(REQUIREMENT)
Render every entry verbatim.

(RECORD SET)
________________________________________

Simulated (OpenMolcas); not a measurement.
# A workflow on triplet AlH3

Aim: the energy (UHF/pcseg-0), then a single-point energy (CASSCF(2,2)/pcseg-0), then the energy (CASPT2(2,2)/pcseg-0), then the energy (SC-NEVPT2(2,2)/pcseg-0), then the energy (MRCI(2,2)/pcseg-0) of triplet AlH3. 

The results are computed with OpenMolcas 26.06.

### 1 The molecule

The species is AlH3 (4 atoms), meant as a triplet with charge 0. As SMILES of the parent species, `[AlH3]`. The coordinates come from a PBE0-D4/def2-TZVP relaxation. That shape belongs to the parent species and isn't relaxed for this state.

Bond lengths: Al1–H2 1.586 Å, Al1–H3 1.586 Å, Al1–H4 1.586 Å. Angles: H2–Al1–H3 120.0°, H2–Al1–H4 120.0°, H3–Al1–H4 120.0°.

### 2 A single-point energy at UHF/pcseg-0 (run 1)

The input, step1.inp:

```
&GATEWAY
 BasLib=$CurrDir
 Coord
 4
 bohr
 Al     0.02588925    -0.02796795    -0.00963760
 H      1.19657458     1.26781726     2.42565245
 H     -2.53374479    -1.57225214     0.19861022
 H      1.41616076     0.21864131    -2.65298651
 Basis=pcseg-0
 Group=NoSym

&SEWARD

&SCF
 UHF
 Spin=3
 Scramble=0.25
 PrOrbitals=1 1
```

________________________________________

(SOLUTION)
Simulated (OpenMolcas); not a measurement.
# A workflow on triplet AlH3

Aim: the energy (UHF/pcseg-0), then a single-point energy (CASSCF(2,2)/pcseg-0), then the energy (CASPT2(2,2)/pcseg-0), then the energy (SC-NEVPT2(2,2)/pcseg-0), then the energy (MRCI(2,2)/pcseg-0) of triplet AlH3. 

The results are computed with OpenMolcas 26.06.

### 1 The molecule

The species is AlH3 (4 atoms), meant as a triplet with charge 0. As SMILES of the parent species, `[AlH3]`. The coordinates come from a PBE0-D4/def2-TZVP relaxation. That shape belongs to the parent species and isn't relaxed for this state.

Bond lengths: Al1–H2 1.586 Å, Al1–H3 1.586 Å, Al1–H4 1.586 Å. Angles: H2–Al1–H3 120.0°, H2–Al1–H4 120.0°, H3–Al1–H4 120.0°.

### 2 A single-point energy at UHF/pcseg-0 (run 1)

The input, step1.inp:

```
&GATEWAY
 BasLib=$CurrDir
 Coord
 4
 bohr
 Al     0.02588925    -0.02796795    -0.00963760
 H      1.19657458     1.26781726     2.42565245
 H     -2.53374479    -1.57225214     0.19861022
 H      1.41616076     0.21864131    -2.65298651
 Basis=pcseg-0
 Group=NoSym

&SEWARD

&SCF
 UHF
 Spin=3
 Scramble=0.25
 PrOrbitals=1 1
```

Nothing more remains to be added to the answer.